- Work item -
Type out every line of the data again, exactly.

*** Begin section ***
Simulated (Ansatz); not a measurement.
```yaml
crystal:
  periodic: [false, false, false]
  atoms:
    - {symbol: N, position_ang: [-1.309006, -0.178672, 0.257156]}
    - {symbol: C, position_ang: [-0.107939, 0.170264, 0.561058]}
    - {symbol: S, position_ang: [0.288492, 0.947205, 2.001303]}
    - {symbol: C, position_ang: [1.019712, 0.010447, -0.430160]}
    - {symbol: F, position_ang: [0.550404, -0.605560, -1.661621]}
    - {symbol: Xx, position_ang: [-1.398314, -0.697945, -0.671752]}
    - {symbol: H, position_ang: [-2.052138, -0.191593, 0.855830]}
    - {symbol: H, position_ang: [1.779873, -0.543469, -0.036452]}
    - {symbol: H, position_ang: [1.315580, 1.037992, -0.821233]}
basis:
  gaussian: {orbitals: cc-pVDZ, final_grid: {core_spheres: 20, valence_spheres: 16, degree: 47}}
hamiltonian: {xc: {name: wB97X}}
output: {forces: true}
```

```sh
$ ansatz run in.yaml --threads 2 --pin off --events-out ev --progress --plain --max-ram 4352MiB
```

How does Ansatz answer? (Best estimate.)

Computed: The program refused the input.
*** End section ***

- Exercise output -
Simulated (Ansatz); not a measurement.
```yaml
crystal:
  periodic: [false, false, false]
  atoms:
    - {symbol: N, position_ang: [-1.309006, -0.178672, 0.257156]}
    - {symbol: C, position_ang: [-0.107939, 0.170264, 0.561058]}
    - {symbol: S, position_ang: [0.288492, 0.947205, 2.001303]}
    - {symbol: C, position_ang: [1.019712, 0.010447, -0.430160]}
    - {symbol: F, position_ang: [0.550404, -0.605560, -1.661621]}
    - {symbol: Xx, position_ang: [-1.398314, -0.697945, -0.671752]}
    - {symbol: H, position_ang: [-2.052138, -0.191593, 0.855830]}
    - {symbol: H, position_ang: [1.779873, -0.543469, -0.036452]}
    - {symbol: H, position_ang: [1.315580, 1.037992, -0.821233]}
basis:
  gaussian: {orbitals: cc-pVDZ, final_grid: {core_spheres: 20, valence_spheres: 16, degree: 47}}
hamiltonian: {xc: {name: wB97X}}
output: {forces: true}
```

```sh
$ ansatz run in.yaml --threads 2 --pin off --events-out ev --progress --plain --max-ram 4352MiB
```

How does Ansatz answer? (Best estimate.)

Computed: The program refused the input.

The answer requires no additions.